**ACTION ITEM:** Reproduce exactly the lines from the top of the records below through the line holding "Method: B97-2/pcJ-1 indirect".

**INFORMATION PROVIDED:**
- Opening Delimiter -

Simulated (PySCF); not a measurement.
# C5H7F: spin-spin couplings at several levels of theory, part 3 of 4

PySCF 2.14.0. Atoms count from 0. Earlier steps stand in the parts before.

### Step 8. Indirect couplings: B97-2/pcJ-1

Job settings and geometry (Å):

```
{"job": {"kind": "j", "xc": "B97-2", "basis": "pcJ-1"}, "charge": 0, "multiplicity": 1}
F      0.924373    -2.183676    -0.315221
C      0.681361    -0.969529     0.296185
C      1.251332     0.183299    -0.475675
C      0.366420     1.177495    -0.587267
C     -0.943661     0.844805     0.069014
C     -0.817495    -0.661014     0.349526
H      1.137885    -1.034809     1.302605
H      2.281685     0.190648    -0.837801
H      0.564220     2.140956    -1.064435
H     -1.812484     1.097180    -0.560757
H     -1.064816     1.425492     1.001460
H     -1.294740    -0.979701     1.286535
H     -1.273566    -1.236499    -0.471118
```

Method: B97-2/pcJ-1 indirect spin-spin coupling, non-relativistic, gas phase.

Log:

- Closing Delimiter -

**SOLUTION:**
Simulated (PySCF); not a measurement.
# C5H7F: spin-spin couplings at several levels of theory, part 3 of 4

PySCF 2.14.0. Atoms count from 0. Earlier steps stand in the parts before.

### Step 8. Indirect couplings: B97-2/pcJ-1

Job settings and geometry (Å):

```
{"job": {"kind": "j", "xc": "B97-2", "basis": "pcJ-1"}, "charge": 0, "multiplicity": 1}
F      0.924373    -2.183676    -0.315221
C      0.681361    -0.969529     0.296185
C      1.251332     0.183299    -0.475675
C      0.366420     1.177495    -0.587267
C     -0.943661     0.844805     0.069014
C     -0.817495    -0.661014     0.349526
H      1.137885    -1.034809     1.302605
H      2.281685     0.190648    -0.837801
H      0.564220     2.140956    -1.064435
H     -1.812484     1.097180    -0.560757
H     -1.064816     1.425492     1.001460
H     -1.294740    -0.979701     1.286535
H     -1.273566    -1.236499    -0.471118
```

Method: B97-2/pcJ-1 indirect spin-spin coupling, non-relativistic, gas phase.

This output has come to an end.